--- --- ---
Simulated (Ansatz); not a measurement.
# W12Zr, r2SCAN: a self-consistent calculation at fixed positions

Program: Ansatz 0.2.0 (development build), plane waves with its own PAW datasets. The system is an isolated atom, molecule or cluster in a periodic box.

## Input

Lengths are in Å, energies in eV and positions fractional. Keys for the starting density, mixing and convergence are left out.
--- --- ---

■ **Work item**: All of the data above needs to be retyped exactly, with each line as it stands.

■ **Your solution**:
Simulated (Ansatz); not a measurement.
# W12Zr, r2SCAN: a self-consistent calculation at fixed positions

Program: Ansatz 0.2.0 (development build), plane waves with its own PAW datasets. The system is an isolated atom, molecule or cluster in a periodic box.

## Input

Lengths are in Å, energies in eV and positions fractional. Keys for the starting density, mixing and convergence are left out.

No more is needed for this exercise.